▶ Required action: Find the line with "P[SiH2]SC1CCC1 | singlet |" in the entries below. Repeat it, every following line, and the line with "Candidates are built", exactly and with nothing added.

▶ Supplied material:
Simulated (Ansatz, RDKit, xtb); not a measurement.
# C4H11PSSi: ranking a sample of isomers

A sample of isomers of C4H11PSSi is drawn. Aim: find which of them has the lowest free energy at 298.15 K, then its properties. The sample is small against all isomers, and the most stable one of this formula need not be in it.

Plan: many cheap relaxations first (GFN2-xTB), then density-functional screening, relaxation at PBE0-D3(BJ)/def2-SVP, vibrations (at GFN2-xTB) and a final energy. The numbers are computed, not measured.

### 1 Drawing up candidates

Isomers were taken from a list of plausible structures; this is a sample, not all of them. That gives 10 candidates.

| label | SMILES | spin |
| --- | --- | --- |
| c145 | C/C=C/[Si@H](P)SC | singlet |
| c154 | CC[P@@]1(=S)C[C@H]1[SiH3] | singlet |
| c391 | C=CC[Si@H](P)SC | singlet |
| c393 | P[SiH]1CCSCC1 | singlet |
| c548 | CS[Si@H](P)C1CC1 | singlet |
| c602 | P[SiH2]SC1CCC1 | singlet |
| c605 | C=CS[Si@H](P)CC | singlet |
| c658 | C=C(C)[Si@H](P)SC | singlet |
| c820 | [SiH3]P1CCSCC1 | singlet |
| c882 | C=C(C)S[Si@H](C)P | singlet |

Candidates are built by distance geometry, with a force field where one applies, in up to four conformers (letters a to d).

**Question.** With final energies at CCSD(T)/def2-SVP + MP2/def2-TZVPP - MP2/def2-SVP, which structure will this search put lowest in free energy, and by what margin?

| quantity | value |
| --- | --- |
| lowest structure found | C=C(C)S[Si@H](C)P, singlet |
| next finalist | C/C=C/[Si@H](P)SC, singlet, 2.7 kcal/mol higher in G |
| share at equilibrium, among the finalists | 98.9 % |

▶ Expected answer:
| c602 | P[SiH2]SC1CCC1 | singlet |
| c605 | C=CS[Si@H](P)CC | singlet |
| c658 | C=C(C)[Si@H](P)SC | singlet |
| c820 | [SiH3]P1CCSCC1 | singlet |
| c882 | C=C(C)S[Si@H](C)P | singlet |

Candidates are built by distance geometry, with a force field where one applies, in up to four conformers (letters a to d).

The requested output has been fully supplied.